--- Given data Enclosed Below ---
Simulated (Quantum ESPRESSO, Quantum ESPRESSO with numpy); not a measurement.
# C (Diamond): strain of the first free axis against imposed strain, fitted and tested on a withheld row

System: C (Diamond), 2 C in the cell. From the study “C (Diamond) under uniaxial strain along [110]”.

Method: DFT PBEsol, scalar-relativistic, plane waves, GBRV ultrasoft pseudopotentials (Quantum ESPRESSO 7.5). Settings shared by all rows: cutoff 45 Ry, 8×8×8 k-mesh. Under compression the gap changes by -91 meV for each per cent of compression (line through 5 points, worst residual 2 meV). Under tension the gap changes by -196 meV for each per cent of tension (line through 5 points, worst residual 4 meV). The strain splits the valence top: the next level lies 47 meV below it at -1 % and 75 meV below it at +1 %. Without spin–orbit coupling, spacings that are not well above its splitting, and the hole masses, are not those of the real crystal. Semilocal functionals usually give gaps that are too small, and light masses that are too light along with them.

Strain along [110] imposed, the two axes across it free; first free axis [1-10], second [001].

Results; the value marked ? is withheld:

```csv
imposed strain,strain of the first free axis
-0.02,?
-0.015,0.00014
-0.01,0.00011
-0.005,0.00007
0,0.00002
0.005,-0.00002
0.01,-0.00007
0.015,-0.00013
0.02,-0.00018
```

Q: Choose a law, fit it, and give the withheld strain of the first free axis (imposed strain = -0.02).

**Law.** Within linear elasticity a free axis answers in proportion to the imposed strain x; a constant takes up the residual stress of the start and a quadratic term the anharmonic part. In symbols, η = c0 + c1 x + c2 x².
--- End of Enclosed Given data ---

Assigned task:
Reproduce each line above exactly.

Answer area:
Simulated (Quantum ESPRESSO, Quantum ESPRESSO with numpy); not a measurement.
# C (Diamond): strain of the first free axis against imposed strain, fitted and tested on a withheld row

System: C (Diamond), 2 C in the cell. From the study “C (Diamond) under uniaxial strain along [110]”.

Method: DFT PBEsol, scalar-relativistic, plane waves, GBRV ultrasoft pseudopotentials (Quantum ESPRESSO 7.5). Settings shared by all rows: cutoff 45 Ry, 8×8×8 k-mesh. Under compression the gap changes by -91 meV for each per cent of compression (line through 5 points, worst residual 2 meV). Under tension the gap changes by -196 meV for each per cent of tension (line through 5 points, worst residual 4 meV). The strain splits the valence top: the next level lies 47 meV below it at -1 % and 75 meV below it at +1 %. Without spin–orbit coupling, spacings that are not well above its splitting, and the hole masses, are not those of the real crystal. Semilocal functionals usually give gaps that are too small, and light masses that are too light along with them.

Strain along [110] imposed, the two axes across it free; first free axis [1-10], second [001].

Results; the value marked ? is withheld:

```csv
imposed strain,strain of the first free axis
-0.02,?
-0.015,0.00014
-0.01,0.00011
-0.005,0.00007
0,0.00002
0.005,-0.00002
0.01,-0.00007
0.015,-0.00013
0.02,-0.00018
```

Q: Choose a law, fit it, and give the withheld strain of the first free axis (imposed strain = -0.02).

**Law.** Within linear elasticity a free axis answers in proportion to the imposed strain x; a constant takes up the residual stress of the start and a quadratic term the anharmonic part. In symbols, η = c0 + c1 x + c2 x².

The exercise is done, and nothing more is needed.